Required action: Nothing in the entries below may be altered; print them as they stand.

►

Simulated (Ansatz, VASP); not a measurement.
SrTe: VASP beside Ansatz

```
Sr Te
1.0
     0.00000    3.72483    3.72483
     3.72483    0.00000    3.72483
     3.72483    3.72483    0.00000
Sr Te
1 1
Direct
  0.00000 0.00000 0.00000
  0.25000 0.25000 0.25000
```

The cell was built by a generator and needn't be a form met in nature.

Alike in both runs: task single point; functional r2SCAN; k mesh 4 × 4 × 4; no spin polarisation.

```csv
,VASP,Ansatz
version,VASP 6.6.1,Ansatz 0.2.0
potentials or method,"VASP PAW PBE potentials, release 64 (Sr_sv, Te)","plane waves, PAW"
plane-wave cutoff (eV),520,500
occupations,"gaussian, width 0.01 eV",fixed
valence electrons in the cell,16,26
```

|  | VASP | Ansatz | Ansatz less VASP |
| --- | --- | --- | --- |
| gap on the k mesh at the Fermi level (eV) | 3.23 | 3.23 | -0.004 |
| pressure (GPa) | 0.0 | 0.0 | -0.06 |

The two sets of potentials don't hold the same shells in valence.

◄

Your solution:
Simulated (Ansatz, VASP); not a measurement.
SrTe: VASP beside Ansatz

```
Sr Te
1.0
     0.00000    3.72483    3.72483
     3.72483    0.00000    3.72483
     3.72483    3.72483    0.00000
Sr Te
1 1
Direct
  0.00000 0.00000 0.00000
  0.25000 0.25000 0.25000
```

The cell was built by a generator and needn't be a form met in nature.

Alike in both runs: task single point; functional r2SCAN; k mesh 4 × 4 × 4; no spin polarisation.

```csv
,VASP,Ansatz
version,VASP 6.6.1,Ansatz 0.2.0
potentials or method,"VASP PAW PBE potentials, release 64 (Sr_sv, Te)","plane waves, PAW"
plane-wave cutoff (eV),520,500
occupations,"gaussian, width 0.01 eV",fixed
valence electrons in the cell,16,26
```

|  | VASP | Ansatz | Ansatz less VASP |
| --- | --- | --- | --- |
| gap on the k mesh at the Fermi level (eV) | 3.23 | 3.23 | -0.004 |
| pressure (GPa) | 0.0 | 0.0 | -0.06 |

The two sets of potentials don't hold the same shells in valence.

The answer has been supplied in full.